* Work instruction
Would you return every entry below without a single difference?

* Data records
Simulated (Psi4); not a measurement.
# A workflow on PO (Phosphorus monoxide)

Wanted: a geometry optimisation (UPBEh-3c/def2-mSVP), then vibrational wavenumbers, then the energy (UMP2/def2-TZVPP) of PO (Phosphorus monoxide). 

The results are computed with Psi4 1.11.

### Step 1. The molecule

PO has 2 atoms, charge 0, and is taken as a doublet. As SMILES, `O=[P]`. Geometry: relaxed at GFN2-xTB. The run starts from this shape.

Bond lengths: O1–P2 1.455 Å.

* Task result
Simulated (Psi4); not a measurement.
# A workflow on PO (Phosphorus monoxide)

Wanted: a geometry optimisation (UPBEh-3c/def2-mSVP), then vibrational wavenumbers, then the energy (UMP2/def2-TZVPP) of PO (Phosphorus monoxide). 

The results are computed with Psi4 1.11.

### Step 1. The molecule

PO has 2 atoms, charge 0, and is taken as a doublet. As SMILES, `O=[P]`. Geometry: relaxed at GFN2-xTB. The run starts from this shape.

Bond lengths: O1–P2 1.455 Å.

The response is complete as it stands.